___

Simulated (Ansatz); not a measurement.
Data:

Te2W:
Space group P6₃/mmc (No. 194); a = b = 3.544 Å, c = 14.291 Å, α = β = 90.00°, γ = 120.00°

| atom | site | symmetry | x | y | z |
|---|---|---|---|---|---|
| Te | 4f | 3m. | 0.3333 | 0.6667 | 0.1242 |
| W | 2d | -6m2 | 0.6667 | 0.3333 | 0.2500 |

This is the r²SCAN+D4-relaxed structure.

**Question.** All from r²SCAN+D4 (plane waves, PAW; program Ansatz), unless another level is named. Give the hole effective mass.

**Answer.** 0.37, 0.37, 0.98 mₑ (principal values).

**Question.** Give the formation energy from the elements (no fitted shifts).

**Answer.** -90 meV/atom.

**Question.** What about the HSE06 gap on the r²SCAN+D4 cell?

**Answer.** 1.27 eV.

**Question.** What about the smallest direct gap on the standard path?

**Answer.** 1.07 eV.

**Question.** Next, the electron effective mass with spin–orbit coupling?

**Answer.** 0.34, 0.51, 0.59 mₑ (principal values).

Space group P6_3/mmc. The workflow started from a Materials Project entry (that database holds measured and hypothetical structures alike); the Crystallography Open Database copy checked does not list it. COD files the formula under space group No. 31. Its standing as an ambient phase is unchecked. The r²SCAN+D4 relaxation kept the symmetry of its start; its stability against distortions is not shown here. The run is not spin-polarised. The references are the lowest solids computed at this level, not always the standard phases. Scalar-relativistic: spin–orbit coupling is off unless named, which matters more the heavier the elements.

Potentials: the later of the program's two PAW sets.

___

Work order:
Copy, exactly and only, the lines above that begin with the one containing "the r²SCAN+D4 cell?" and finish with the one containing "Space group P6_3/mmc.".

Exercise solution:
**Question.** What about the HSE06 gap on the r²SCAN+D4 cell?

**Answer.** 1.27 eV.

**Question.** What about the smallest direct gap on the standard path?

**Answer.** 1.07 eV.

**Question.** Next, the electron effective mass with spin–orbit coupling?

**Answer.** 0.34, 0.51, 0.59 mₑ (principal values).

Space group P6_3/mmc. The workflow started from a Materials Project entry (that database holds measured and hypothetical structures alike); the Crystallography Open Database copy checked does not list it. COD files the formula under space group No. 31. Its standing as an ambient phase is unchecked. The r²SCAN+D4 relaxation kept the symmetry of its start; its stability against distortions is not shown here. The run is not spin-polarised. The references are the lowest solids computed at this level, not always the standard phases. Scalar-relativistic: spin–orbit coupling is off unless named, which matters more the heavier the elements.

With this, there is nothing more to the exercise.